Required action:
Nothing beyond the line containing "17.72 | -0.04 |" should be printed; print each line exactly from the first line of the listing below through it.

[[ Excerpted records open ]]

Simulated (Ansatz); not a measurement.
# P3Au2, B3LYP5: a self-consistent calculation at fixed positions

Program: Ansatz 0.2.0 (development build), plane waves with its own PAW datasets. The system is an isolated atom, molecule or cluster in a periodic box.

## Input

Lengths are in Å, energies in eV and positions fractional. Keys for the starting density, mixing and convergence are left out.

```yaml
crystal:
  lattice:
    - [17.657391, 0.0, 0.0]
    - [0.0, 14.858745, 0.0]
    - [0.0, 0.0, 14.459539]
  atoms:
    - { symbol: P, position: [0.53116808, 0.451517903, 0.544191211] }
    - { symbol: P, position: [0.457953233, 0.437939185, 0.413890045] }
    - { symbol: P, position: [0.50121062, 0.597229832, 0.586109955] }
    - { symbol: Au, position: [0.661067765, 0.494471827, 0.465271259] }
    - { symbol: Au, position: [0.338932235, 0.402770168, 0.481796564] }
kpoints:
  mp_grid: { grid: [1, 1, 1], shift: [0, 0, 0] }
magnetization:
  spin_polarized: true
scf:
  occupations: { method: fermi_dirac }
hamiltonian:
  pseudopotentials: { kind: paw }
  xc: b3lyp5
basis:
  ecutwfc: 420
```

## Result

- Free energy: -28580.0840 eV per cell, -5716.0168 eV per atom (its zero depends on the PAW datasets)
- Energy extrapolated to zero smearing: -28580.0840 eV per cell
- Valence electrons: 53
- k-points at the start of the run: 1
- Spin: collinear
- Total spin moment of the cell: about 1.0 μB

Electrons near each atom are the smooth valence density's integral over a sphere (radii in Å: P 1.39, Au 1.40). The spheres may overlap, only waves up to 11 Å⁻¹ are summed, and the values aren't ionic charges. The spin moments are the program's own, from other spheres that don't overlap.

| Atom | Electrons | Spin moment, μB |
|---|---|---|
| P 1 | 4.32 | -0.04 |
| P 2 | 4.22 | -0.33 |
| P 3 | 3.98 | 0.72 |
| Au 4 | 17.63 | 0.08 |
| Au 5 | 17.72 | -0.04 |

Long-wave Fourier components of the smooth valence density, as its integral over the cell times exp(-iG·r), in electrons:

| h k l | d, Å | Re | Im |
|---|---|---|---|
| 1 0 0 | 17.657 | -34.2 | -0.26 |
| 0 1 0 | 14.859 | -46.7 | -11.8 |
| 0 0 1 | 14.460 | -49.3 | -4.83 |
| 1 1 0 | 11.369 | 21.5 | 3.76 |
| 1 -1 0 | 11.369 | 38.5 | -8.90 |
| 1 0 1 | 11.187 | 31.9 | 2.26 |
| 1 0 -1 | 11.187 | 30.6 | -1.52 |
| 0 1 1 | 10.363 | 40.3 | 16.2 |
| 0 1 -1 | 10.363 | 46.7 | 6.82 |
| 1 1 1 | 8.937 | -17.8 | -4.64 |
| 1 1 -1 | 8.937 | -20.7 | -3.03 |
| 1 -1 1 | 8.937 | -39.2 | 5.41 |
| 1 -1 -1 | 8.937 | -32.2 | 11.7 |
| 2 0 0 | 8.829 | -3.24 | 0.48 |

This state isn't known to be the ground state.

[[ Excerpted records closed ]]

Exercise result:
Simulated (Ansatz); not a measurement.
# P3Au2, B3LYP5: a self-consistent calculation at fixed positions

Program: Ansatz 0.2.0 (development build), plane waves with its own PAW datasets. The system is an isolated atom, molecule or cluster in a periodic box.

## Input

Lengths are in Å, energies in eV and positions fractional. Keys for the starting density, mixing and convergence are left out.

```yaml
crystal:
  lattice:
    - [17.657391, 0.0, 0.0]
    - [0.0, 14.858745, 0.0]
    - [0.0, 0.0, 14.459539]
  atoms:
    - { symbol: P, position: [0.53116808, 0.451517903, 0.544191211] }
    - { symbol: P, position: [0.457953233, 0.437939185, 0.413890045] }
    - { symbol: P, position: [0.50121062, 0.597229832, 0.586109955] }
    - { symbol: Au, position: [0.661067765, 0.494471827, 0.465271259] }
    - { symbol: Au, position: [0.338932235, 0.402770168, 0.481796564] }
kpoints:
  mp_grid: { grid: [1, 1, 1], shift: [0, 0, 0] }
magnetization:
  spin_polarized: true
scf:
  occupations: { method: fermi_dirac }
hamiltonian:
  pseudopotentials: { kind: paw }
  xc: b3lyp5
basis:
  ecutwfc: 420
```

## Result

- Free energy: -28580.0840 eV per cell, -5716.0168 eV per atom (its zero depends on the PAW datasets)
- Energy extrapolated to zero smearing: -28580.0840 eV per cell
- Valence electrons: 53
- k-points at the start of the run: 1
- Spin: collinear
- Total spin moment of the cell: about 1.0 μB

Electrons near each atom are the smooth valence density's integral over a sphere (radii in Å: P 1.39, Au 1.40). The spheres may overlap, only waves up to 11 Å⁻¹ are summed, and the values aren't ionic charges. The spin moments are the program's own, from other spheres that don't overlap.

| Atom | Electrons | Spin moment, μB |
|---|---|---|
| P 1 | 4.32 | -0.04 |
| P 2 | 4.22 | -0.33 |
| P 3 | 3.98 | 0.72 |
| Au 4 | 17.63 | 0.08 |
| Au 5 | 17.72 | -0.04 |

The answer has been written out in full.